REQUIRED ACTION
Reproduce the full listing that follows, matching it exactly.

INFORMATION
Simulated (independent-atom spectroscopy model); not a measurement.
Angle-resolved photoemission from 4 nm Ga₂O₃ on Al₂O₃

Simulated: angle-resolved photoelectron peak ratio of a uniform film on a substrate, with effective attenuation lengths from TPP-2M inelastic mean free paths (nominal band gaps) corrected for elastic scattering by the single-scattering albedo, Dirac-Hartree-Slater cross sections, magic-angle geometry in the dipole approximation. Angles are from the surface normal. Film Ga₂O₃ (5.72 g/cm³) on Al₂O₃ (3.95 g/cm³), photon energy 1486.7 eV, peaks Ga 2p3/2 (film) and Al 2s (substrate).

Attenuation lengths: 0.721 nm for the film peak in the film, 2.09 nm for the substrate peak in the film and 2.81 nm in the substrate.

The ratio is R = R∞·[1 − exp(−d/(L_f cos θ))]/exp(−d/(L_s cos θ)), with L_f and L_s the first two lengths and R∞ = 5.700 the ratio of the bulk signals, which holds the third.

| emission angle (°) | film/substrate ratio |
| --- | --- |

ANSWER BOX
Simulated (independent-atom spectroscopy model); not a measurement.
Angle-resolved photoemission from 4 nm Ga₂O₃ on Al₂O₃

Simulated: angle-resolved photoelectron peak ratio of a uniform film on a substrate, with effective attenuation lengths from TPP-2M inelastic mean free paths (nominal band gaps) corrected for elastic scattering by the single-scattering albedo, Dirac-Hartree-Slater cross sections, magic-angle geometry in the dipole approximation. Angles are from the surface normal. Film Ga₂O₃ (5.72 g/cm³) on Al₂O₃ (3.95 g/cm³), photon energy 1486.7 eV, peaks Ga 2p3/2 (film) and Al 2s (substrate).

Attenuation lengths: 0.721 nm for the film peak in the film, 2.09 nm for the substrate peak in the film and 2.81 nm in the substrate.

The ratio is R = R∞·[1 − exp(−d/(L_f cos θ))]/exp(−d/(L_s cos θ)), with L_f and L_s the first two lengths and R∞ = 5.700 the ratio of the bulk signals, which holds the third.

| emission angle (°) | film/substrate ratio |
| --- | --- |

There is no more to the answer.